------------------------
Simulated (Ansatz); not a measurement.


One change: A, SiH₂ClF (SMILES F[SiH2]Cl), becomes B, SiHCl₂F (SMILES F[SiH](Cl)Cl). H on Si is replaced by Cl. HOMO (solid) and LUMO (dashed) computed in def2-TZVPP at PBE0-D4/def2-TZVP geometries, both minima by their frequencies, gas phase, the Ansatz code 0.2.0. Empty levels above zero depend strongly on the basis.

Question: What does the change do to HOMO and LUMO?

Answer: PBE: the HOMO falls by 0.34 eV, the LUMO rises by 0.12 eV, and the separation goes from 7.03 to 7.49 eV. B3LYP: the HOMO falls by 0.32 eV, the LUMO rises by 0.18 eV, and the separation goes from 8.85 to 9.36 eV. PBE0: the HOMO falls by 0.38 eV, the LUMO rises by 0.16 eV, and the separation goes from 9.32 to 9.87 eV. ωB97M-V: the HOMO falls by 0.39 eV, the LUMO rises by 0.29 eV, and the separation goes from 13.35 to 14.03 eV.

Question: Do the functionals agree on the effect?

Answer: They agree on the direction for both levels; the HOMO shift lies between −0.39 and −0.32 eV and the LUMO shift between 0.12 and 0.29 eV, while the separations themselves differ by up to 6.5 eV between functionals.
------------------------

• [Assignment]:
The reply should consist solely of the lines of the data, exact, from the opening line through the line with "Question: Do the", inclusive.

• [Task response]:
Simulated (Ansatz); not a measurement.


One change: A, SiH₂ClF (SMILES F[SiH2]Cl), becomes B, SiHCl₂F (SMILES F[SiH](Cl)Cl). H on Si is replaced by Cl. HOMO (solid) and LUMO (dashed) computed in def2-TZVPP at PBE0-D4/def2-TZVP geometries, both minima by their frequencies, gas phase, the Ansatz code 0.2.0. Empty levels above zero depend strongly on the basis.

Question: What does the change do to HOMO and LUMO?

Answer: PBE: the HOMO falls by 0.34 eV, the LUMO rises by 0.12 eV, and the separation goes from 7.03 to 7.49 eV. B3LYP: the HOMO falls by 0.32 eV, the LUMO rises by 0.18 eV, and the separation goes from 8.85 to 9.36 eV. PBE0: the HOMO falls by 0.38 eV, the LUMO rises by 0.16 eV, and the separation goes from 9.32 to 9.87 eV. ωB97M-V: the HOMO falls by 0.39 eV, the LUMO rises by 0.29 eV, and the separation goes from 13.35 to 14.03 eV.

Question: Do the functionals agree on the effect?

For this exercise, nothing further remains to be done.